● WORK REQUEST
In this exercise, reproduce all the entries that follow exactly.

● INFORMATION SUPPLIED
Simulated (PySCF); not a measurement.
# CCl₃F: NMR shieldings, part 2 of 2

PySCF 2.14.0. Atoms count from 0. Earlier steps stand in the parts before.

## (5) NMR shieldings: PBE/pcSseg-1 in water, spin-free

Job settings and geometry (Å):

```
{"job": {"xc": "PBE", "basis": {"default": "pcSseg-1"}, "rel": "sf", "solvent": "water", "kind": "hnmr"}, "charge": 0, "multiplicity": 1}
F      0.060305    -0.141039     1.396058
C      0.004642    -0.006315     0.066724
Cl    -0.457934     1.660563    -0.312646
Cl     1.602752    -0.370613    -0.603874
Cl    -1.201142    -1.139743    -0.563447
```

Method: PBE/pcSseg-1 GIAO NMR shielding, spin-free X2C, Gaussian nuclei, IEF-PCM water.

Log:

● ANSWER SPACE
Simulated (PySCF); not a measurement.
# CCl₃F: NMR shieldings, part 2 of 2

PySCF 2.14.0. Atoms count from 0. Earlier steps stand in the parts before.

## (5) NMR shieldings: PBE/pcSseg-1 in water, spin-free

Job settings and geometry (Å):

```
{"job": {"xc": "PBE", "basis": {"default": "pcSseg-1"}, "rel": "sf", "solvent": "water", "kind": "hnmr"}, "charge": 0, "multiplicity": 1}
F      0.060305    -0.141039     1.396058
C      0.004642    -0.006315     0.066724
Cl    -0.457934     1.660563    -0.312646
Cl     1.602752    -0.370613    -0.603874
Cl    -1.201142    -1.139743    -0.563447
```

Method: PBE/pcSseg-1 GIAO NMR shielding, spin-free X2C, Gaussian nuclei, IEF-PCM water.

Log:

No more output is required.